=== Dataset entries ===

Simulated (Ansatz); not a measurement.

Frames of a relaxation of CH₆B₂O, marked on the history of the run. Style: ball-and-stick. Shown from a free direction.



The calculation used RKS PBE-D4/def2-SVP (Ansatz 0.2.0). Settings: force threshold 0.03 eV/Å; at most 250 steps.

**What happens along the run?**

===

Assignment: After reading the listing, copy all of it out exactly.

Task result:
Simulated (Ansatz); not a measurement.

Frames of a relaxation of CH₆B₂O, marked on the history of the run. Style: ball-and-stick. Shown from a free direction.



The calculation used RKS PBE-D4/def2-SVP (Ansatz 0.2.0). Settings: force threshold 0.03 eV/Å; at most 250 steps.

**What happens along the run?**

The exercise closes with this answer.